______
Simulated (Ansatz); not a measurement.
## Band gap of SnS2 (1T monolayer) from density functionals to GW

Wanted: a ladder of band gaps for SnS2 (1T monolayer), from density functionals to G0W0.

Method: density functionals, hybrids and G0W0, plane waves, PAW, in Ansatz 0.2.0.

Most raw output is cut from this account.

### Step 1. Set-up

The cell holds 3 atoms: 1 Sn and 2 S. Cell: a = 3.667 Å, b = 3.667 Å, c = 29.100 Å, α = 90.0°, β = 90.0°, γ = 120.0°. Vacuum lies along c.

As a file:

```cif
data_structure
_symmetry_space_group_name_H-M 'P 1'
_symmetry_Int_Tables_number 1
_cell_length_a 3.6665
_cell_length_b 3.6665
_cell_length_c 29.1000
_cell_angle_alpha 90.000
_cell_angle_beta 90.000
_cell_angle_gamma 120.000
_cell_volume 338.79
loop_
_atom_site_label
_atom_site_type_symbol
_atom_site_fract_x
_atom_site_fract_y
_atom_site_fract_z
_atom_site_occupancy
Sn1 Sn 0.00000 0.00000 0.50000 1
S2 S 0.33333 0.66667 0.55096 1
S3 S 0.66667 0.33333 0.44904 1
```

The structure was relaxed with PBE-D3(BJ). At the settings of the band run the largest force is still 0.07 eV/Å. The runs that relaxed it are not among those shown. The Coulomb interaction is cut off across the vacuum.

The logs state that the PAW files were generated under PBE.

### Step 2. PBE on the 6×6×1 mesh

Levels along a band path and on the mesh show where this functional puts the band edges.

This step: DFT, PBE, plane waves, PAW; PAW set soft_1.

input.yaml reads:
______

## WORK TASK
When copying the data above, please keep exactly the lines from its first line through the line with "### Step 2. PBE on the 6×6×1 mesh", both ends included, and drop the rest.

## RESPONSE
Simulated (Ansatz); not a measurement.
## Band gap of SnS2 (1T monolayer) from density functionals to GW

Wanted: a ladder of band gaps for SnS2 (1T monolayer), from density functionals to G0W0.

Method: density functionals, hybrids and G0W0, plane waves, PAW, in Ansatz 0.2.0.

Most raw output is cut from this account.

### Step 1. Set-up

The cell holds 3 atoms: 1 Sn and 2 S. Cell: a = 3.667 Å, b = 3.667 Å, c = 29.100 Å, α = 90.0°, β = 90.0°, γ = 120.0°. Vacuum lies along c.

As a file:

```cif
data_structure
_symmetry_space_group_name_H-M 'P 1'
_symmetry_Int_Tables_number 1
_cell_length_a 3.6665
_cell_length_b 3.6665
_cell_length_c 29.1000
_cell_angle_alpha 90.000
_cell_angle_beta 90.000
_cell_angle_gamma 120.000
_cell_volume 338.79
loop_
_atom_site_label
_atom_site_type_symbol
_atom_site_fract_x
_atom_site_fract_y
_atom_site_fract_z
_atom_site_occupancy
Sn1 Sn 0.00000 0.00000 0.50000 1
S2 S 0.33333 0.66667 0.55096 1
S3 S 0.66667 0.33333 0.44904 1
```

The structure was relaxed with PBE-D3(BJ). At the settings of the band run the largest force is still 0.07 eV/Å. The runs that relaxed it are not among those shown. The Coulomb interaction is cut off across the vacuum.

The logs state that the PAW files were generated under PBE.

### Step 2. PBE on the 6×6×1 mesh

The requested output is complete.